Repeat every entry in full. Match each line exactly.

[[ SUPPLIED MATERIAL, beginning ]]

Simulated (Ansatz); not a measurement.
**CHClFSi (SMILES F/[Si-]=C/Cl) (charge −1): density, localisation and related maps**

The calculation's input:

[[ SUPPLIED MATERIAL, end ]]

# [PROBLEM SOLUTION]
Simulated (Ansatz); not a measurement.
**CHClFSi (SMILES F/[Si-]=C/Cl) (charge −1): density, localisation and related maps**

The calculation's input:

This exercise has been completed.